→ **Work item**
With every mark kept, transcribe all of the records.

→ **Dataset entries**
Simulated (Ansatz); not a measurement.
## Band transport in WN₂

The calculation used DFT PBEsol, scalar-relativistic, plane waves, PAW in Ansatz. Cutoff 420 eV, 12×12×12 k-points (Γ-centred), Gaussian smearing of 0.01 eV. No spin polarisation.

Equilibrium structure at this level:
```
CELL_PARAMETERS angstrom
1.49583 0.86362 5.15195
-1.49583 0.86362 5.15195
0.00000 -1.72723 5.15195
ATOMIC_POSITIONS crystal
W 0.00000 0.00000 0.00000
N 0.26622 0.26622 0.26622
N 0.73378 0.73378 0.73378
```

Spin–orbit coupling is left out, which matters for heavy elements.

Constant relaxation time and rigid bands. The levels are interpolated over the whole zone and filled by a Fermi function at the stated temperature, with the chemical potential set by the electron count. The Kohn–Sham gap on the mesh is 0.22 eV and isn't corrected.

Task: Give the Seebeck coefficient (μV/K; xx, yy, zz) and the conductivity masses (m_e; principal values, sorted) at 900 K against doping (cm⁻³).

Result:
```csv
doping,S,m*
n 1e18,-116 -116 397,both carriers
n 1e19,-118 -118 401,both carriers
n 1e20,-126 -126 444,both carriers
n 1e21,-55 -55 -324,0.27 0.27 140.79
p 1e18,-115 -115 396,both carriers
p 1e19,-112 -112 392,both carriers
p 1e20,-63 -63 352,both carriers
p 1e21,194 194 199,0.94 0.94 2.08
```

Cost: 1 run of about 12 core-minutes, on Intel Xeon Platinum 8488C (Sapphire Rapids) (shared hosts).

→ **Exercise result**
Simulated (Ansatz); not a measurement.
## Band transport in WN₂

The calculation used DFT PBEsol, scalar-relativistic, plane waves, PAW in Ansatz. Cutoff 420 eV, 12×12×12 k-points (Γ-centred), Gaussian smearing of 0.01 eV. No spin polarisation.

Equilibrium structure at this level:
```
CELL_PARAMETERS angstrom
1.49583 0.86362 5.15195
-1.49583 0.86362 5.15195
0.00000 -1.72723 5.15195
ATOMIC_POSITIONS crystal
W 0.00000 0.00000 0.00000
N 0.26622 0.26622 0.26622
N 0.73378 0.73378 0.73378
```

Spin–orbit coupling is left out, which matters for heavy elements.

Constant relaxation time and rigid bands. The levels are interpolated over the whole zone and filled by a Fermi function at the stated temperature, with the chemical potential set by the electron count. The Kohn–Sham gap on the mesh is 0.22 eV and isn't corrected.

Task: Give the Seebeck coefficient (μV/K; xx, yy, zz) and the conductivity masses (m_e; principal values, sorted) at 900 K against doping (cm⁻³).

Result:
```csv
doping,S,m*
n 1e18,-116 -116 397,both carriers
n 1e19,-118 -118 401,both carriers
n 1e20,-126 -126 444,both carriers
n 1e21,-55 -55 -324,0.27 0.27 140.79
p 1e18,-115 -115 396,both carriers
p 1e19,-112 -112 392,both carriers
p 1e20,-63 -63 352,both carriers
p 1e21,194 194 199,0.94 0.94 2.08
```

Cost: 1 run of about 12 core-minutes, on Intel Xeon Platinum 8488C (Sapphire Rapids) (shared hosts).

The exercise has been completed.